== DATA SHOWN ==
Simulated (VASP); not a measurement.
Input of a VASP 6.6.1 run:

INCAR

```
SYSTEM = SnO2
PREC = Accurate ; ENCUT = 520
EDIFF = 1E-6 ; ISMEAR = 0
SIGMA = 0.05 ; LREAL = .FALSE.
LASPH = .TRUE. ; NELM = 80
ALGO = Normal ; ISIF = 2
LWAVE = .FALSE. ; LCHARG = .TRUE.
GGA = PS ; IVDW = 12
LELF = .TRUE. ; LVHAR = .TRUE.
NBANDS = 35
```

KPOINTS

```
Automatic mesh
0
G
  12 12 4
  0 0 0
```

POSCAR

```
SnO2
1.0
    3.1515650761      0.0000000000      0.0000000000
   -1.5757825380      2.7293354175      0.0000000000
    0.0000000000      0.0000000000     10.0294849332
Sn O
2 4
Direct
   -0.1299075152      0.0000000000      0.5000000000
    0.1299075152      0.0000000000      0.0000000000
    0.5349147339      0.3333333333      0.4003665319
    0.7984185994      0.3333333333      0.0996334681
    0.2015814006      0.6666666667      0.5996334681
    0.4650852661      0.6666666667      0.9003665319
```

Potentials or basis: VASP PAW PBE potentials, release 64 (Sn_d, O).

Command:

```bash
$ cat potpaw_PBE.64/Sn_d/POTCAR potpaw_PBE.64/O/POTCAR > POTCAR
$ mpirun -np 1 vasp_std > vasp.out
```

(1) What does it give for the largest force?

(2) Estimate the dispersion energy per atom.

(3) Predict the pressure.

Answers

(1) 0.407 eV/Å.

== WORK ORDER ==
Leaving no line out, return the data above verbatim.

== ANSWER AREA ==
Simulated (VASP); not a measurement.
Input of a VASP 6.6.1 run:

INCAR

```
SYSTEM = SnO2
PREC = Accurate ; ENCUT = 520
EDIFF = 1E-6 ; ISMEAR = 0
SIGMA = 0.05 ; LREAL = .FALSE.
LASPH = .TRUE. ; NELM = 80
ALGO = Normal ; ISIF = 2
LWAVE = .FALSE. ; LCHARG = .TRUE.
GGA = PS ; IVDW = 12
LELF = .TRUE. ; LVHAR = .TRUE.
NBANDS = 35
```

KPOINTS

```
Automatic mesh
0
G
  12 12 4
  0 0 0
```

POSCAR

```
SnO2
1.0
    3.1515650761      0.0000000000      0.0000000000
   -1.5757825380      2.7293354175      0.0000000000
    0.0000000000      0.0000000000     10.0294849332
Sn O
2 4
Direct
   -0.1299075152      0.0000000000      0.5000000000
    0.1299075152      0.0000000000      0.0000000000
    0.5349147339      0.3333333333      0.4003665319
    0.7984185994      0.3333333333      0.0996334681
    0.2015814006      0.6666666667      0.5996334681
    0.4650852661      0.6666666667      0.9003665319
```

Potentials or basis: VASP PAW PBE potentials, release 64 (Sn_d, O).

Command:

```bash
$ cat potpaw_PBE.64/Sn_d/POTCAR potpaw_PBE.64/O/POTCAR > POTCAR
$ mpirun -np 1 vasp_std > vasp.out
```

(1) What does it give for the largest force?

(2) Estimate the dispersion energy per atom.

(3) Predict the pressure.

Answers

(1) 0.407 eV/Å.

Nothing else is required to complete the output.